Dataset extract:
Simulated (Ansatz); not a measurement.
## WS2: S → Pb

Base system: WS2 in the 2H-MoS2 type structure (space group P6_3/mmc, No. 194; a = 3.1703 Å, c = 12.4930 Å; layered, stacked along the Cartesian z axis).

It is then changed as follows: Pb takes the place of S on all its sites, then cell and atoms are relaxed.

Assigned task: Your task is to give the records above again, exactly.

Answer section:
Simulated (Ansatz); not a measurement.
## WS2: S → Pb

Base system: WS2 in the 2H-MoS2 type structure (space group P6_3/mmc, No. 194; a = 3.1703 Å, c = 12.4930 Å; layered, stacked along the Cartesian z axis).

It is then changed as follows: Pb takes the place of S on all its sites, then cell and atoms are relaxed.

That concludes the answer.